* _Work order_:
Reproduce each record exactly, leaving nothing out.

━━ Listed records
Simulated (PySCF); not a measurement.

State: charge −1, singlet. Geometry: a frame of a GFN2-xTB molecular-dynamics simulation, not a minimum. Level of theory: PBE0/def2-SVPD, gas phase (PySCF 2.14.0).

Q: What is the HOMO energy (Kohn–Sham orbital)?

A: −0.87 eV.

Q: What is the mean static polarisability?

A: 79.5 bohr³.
━━━━

* _Result_:
Simulated (PySCF); not a measurement.

State: charge −1, singlet. Geometry: a frame of a GFN2-xTB molecular-dynamics simulation, not a minimum. Level of theory: PBE0/def2-SVPD, gas phase (PySCF 2.14.0).

Q: What is the HOMO energy (Kohn–Sham orbital)?

A: −0.87 eV.

Q: What is the mean static polarisability?

A: 79.5 bohr³.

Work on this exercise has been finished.